# Required action
Begin at the line containing "## 1. Drawing up candidates" in the data below and go on through the line containing "COCc1nccnn1 | singlet |", repeating each line exactly; include both ends and no other line.

......

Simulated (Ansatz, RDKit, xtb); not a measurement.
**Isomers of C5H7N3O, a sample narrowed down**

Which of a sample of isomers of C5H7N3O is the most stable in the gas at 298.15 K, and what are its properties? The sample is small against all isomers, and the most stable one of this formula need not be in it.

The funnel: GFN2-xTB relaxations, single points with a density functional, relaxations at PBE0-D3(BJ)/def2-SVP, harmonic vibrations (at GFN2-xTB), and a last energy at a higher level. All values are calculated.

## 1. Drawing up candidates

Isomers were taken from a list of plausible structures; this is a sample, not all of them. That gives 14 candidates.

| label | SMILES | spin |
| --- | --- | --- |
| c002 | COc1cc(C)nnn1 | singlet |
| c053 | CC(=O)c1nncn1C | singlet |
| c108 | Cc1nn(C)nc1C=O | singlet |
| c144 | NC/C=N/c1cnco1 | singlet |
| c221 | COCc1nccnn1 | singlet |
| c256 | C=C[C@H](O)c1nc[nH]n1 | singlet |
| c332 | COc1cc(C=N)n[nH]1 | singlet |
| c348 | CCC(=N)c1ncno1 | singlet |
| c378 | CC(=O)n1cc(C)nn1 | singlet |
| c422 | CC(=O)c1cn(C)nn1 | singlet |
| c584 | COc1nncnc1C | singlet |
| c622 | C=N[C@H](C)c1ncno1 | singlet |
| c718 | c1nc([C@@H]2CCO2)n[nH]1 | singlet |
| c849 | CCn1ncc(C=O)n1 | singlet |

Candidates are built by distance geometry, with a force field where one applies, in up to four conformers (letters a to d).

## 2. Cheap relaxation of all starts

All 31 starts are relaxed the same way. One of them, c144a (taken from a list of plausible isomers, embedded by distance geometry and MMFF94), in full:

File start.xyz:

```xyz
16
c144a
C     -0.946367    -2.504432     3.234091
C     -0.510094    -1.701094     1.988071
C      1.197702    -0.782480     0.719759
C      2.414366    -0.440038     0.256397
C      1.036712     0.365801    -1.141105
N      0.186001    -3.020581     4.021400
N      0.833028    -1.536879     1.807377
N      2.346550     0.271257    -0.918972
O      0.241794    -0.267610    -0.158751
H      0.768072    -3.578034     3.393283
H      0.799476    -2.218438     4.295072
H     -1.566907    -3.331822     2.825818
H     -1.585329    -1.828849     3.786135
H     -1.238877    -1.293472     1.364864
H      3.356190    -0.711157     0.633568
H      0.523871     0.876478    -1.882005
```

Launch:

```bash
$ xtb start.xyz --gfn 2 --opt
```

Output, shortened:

......

# Answer space
## 1. Drawing up candidates

Isomers were taken from a list of plausible structures; this is a sample, not all of them. That gives 14 candidates.

| label | SMILES | spin |
| --- | --- | --- |
| c002 | COc1cc(C)nnn1 | singlet |
| c053 | CC(=O)c1nncn1C | singlet |
| c108 | Cc1nn(C)nc1C=O | singlet |
| c144 | NC/C=N/c1cnco1 | singlet |
| c221 | COCc1nccnn1 | singlet |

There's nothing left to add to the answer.